# [Records supplied]
%%
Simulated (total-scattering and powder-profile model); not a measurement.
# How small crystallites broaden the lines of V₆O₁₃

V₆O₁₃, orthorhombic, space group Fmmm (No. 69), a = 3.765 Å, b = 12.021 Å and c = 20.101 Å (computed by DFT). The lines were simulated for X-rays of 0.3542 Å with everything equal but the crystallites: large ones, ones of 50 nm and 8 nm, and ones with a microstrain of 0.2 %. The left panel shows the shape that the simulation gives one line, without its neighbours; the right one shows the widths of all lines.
%%

# [Work order]
Restate the data above in full, keeping every word as it is.

# [Exercise result]
Simulated (total-scattering and powder-profile model); not a measurement.
# How small crystallites broaden the lines of V₆O₁₃

V₆O₁₃, orthorhombic, space group Fmmm (No. 69), a = 3.765 Å, b = 12.021 Å and c = 20.101 Å (computed by DFT). The lines were simulated for X-rays of 0.3542 Å with everything equal but the crystallites: large ones, ones of 50 nm and 8 nm, and ones with a microstrain of 0.2 %. The left panel shows the shape that the simulation gives one line, without its neighbours; the right one shows the widths of all lines.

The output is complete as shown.